==== Excerpted records ====

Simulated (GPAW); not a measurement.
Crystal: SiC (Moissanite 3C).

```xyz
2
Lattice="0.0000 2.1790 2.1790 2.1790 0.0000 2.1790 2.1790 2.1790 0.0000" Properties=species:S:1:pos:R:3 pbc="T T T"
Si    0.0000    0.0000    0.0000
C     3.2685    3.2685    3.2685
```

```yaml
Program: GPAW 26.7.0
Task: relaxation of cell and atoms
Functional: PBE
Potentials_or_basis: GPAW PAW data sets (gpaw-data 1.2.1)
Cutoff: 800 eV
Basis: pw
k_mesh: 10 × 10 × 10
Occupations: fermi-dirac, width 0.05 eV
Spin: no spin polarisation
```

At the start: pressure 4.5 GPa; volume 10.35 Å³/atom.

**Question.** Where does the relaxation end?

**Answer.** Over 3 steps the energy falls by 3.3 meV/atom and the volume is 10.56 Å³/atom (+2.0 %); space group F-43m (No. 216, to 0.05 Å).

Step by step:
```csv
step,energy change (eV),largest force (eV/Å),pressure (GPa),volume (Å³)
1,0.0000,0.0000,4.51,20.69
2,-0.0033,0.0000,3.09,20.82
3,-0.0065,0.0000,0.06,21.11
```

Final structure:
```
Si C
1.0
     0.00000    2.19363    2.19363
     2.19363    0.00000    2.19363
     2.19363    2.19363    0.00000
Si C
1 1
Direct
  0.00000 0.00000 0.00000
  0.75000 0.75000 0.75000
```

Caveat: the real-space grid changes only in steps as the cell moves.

====

• _Activity_:
Your task is to quote, without any alteration, the lines running from the top of the records to the line that holds "the relaxation end?", both included.

• _Answer space_:
Simulated (GPAW); not a measurement.
Crystal: SiC (Moissanite 3C).

```xyz
2
Lattice="0.0000 2.1790 2.1790 2.1790 0.0000 2.1790 2.1790 2.1790 0.0000" Properties=species:S:1:pos:R:3 pbc="T T T"
Si    0.0000    0.0000    0.0000
C     3.2685    3.2685    3.2685
```

```yaml
Program: GPAW 26.7.0
Task: relaxation of cell and atoms
Functional: PBE
Potentials_or_basis: GPAW PAW data sets (gpaw-data 1.2.1)
Cutoff: 800 eV
Basis: pw
k_mesh: 10 × 10 × 10
Occupations: fermi-dirac, width 0.05 eV
Spin: no spin polarisation
```

At the start: pressure 4.5 GPa; volume 10.35 Å³/atom.

**Question.** Where does the relaxation end?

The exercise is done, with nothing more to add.